**** ENTRIES SHOWN ****
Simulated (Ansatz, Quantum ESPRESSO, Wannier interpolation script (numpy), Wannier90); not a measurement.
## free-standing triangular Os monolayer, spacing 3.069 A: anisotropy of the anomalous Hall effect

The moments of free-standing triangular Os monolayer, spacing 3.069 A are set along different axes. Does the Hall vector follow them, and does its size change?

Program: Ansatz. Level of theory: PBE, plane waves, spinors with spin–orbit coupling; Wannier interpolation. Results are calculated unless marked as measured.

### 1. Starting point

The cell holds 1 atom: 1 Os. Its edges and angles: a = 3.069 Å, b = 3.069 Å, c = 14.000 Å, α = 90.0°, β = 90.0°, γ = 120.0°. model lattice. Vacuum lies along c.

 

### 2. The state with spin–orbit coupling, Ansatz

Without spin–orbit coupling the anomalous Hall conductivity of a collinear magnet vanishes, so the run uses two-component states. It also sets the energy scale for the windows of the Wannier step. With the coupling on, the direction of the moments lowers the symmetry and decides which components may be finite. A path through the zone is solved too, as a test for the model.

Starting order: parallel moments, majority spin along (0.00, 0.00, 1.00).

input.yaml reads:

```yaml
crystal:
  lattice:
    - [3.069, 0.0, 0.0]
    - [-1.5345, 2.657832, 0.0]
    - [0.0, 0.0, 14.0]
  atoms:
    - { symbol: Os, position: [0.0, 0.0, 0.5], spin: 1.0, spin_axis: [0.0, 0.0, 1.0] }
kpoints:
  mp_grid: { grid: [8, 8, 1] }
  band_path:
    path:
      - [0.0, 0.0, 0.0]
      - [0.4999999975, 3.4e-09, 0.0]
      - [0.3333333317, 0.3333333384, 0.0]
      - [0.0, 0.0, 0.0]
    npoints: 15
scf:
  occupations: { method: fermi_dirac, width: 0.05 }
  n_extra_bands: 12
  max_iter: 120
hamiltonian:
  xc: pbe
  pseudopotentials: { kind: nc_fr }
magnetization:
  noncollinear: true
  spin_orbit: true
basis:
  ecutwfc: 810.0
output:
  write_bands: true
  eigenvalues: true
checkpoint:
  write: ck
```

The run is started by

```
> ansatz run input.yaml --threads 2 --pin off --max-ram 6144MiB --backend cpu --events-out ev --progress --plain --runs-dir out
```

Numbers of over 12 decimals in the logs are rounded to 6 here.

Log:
****

WORK INSTRUCTION: Exactly as written, reproduce the lines of the data above from the first line through the line where "Without spin–orbit coupling" appears.

TASK SOLUTION:
Simulated (Ansatz, Quantum ESPRESSO, Wannier interpolation script (numpy), Wannier90); not a measurement.
## free-standing triangular Os monolayer, spacing 3.069 A: anisotropy of the anomalous Hall effect

The moments of free-standing triangular Os monolayer, spacing 3.069 A are set along different axes. Does the Hall vector follow them, and does its size change?

Program: Ansatz. Level of theory: PBE, plane waves, spinors with spin–orbit coupling; Wannier interpolation. Results are calculated unless marked as measured.

### 1. Starting point

The cell holds 1 atom: 1 Os. Its edges and angles: a = 3.069 Å, b = 3.069 Å, c = 14.000 Å, α = 90.0°, β = 90.0°, γ = 120.0°. model lattice. Vacuum lies along c.

 

### 2. The state with spin–orbit coupling, Ansatz

Without spin–orbit coupling the anomalous Hall conductivity of a collinear magnet vanishes, so the run uses two-component states. It also sets the energy scale for the windows of the Wannier step. With the coupling on, the direction of the moments lowers the symmetry and decides which components may be finite. A path through the zone is solved too, as a test for the model.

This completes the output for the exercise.